Dataset records:
╔══

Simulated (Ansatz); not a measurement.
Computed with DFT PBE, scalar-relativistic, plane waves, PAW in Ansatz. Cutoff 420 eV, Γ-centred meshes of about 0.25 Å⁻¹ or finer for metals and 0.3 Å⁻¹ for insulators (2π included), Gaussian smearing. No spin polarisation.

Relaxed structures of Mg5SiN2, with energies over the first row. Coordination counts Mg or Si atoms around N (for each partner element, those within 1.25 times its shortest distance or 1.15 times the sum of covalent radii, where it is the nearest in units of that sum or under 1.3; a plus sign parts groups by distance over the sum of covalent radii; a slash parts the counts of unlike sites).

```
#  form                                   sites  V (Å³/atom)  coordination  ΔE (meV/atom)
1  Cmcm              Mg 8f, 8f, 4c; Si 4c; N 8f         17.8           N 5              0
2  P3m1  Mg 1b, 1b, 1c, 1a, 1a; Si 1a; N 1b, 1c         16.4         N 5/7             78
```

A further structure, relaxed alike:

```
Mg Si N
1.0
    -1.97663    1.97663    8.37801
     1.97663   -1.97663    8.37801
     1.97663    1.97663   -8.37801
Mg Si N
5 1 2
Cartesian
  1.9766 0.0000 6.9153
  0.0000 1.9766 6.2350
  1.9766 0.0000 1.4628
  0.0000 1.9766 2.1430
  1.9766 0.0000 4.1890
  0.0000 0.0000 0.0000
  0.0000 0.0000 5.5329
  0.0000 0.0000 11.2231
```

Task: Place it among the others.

╚══

Work task:
The answer must hold exactly the lines of the entries above, from the first line through the line that contains "Computed with DFT", and no others.

Task answer:
Simulated (Ansatz); not a measurement.
Computed with DFT PBE, scalar-relativistic, plane waves, PAW in Ansatz. Cutoff 420 eV, Γ-centred meshes of about 0.25 Å⁻¹ or finer for metals and 0.3 Å⁻¹ for insulators (2π included), Gaussian smearing. No spin polarisation.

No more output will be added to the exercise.